══════════════════════════════
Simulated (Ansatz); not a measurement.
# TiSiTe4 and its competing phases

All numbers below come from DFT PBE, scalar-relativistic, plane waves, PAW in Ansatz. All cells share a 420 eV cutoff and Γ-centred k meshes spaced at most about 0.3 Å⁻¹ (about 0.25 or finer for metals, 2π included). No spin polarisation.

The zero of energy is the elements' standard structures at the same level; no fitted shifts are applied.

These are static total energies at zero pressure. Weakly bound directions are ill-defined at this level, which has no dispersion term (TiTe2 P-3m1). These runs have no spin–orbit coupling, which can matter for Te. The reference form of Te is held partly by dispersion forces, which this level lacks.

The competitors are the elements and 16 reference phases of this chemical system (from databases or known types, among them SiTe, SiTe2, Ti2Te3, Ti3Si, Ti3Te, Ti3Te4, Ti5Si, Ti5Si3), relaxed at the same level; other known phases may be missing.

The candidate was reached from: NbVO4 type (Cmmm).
══════════════════════════════

= Required action =
Using the records above, copy word for word the line with "# TiSiTe4 and its competing phases", the line with "The zero of", and every line between them.

= Written solution =
# TiSiTe4 and its competing phases

All numbers below come from DFT PBE, scalar-relativistic, plane waves, PAW in Ansatz. All cells share a 420 eV cutoff and Γ-centred k meshes spaced at most about 0.3 Å⁻¹ (about 0.25 or finer for metals, 2π included). No spin polarisation.

The zero of energy is the elements' standard structures at the same level; no fitted shifts are applied.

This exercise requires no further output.